* _Data for review_
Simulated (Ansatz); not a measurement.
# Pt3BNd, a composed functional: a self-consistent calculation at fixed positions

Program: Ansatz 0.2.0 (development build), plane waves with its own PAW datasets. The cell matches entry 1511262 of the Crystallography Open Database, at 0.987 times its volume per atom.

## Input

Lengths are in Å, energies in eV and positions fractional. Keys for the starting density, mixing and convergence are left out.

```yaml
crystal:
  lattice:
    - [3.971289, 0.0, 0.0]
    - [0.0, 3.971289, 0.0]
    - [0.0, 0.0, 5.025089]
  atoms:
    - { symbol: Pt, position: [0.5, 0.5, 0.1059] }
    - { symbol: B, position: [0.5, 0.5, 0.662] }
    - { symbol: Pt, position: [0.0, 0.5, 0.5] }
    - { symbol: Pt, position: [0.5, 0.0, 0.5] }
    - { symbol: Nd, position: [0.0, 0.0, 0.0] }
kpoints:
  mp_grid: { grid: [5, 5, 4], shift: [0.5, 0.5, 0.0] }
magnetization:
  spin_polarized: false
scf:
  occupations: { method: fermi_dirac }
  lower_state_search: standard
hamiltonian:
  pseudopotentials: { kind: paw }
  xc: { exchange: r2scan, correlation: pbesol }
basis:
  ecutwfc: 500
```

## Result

* _Work request_
Copy, please, every line from the start of the entries down to the line that holds "# Pt3BNd, a", with both of those lines included and no others.

* _Written solution_
Simulated (Ansatz); not a measurement.
# Pt3BNd, a composed functional: a self-consistent calculation at fixed positions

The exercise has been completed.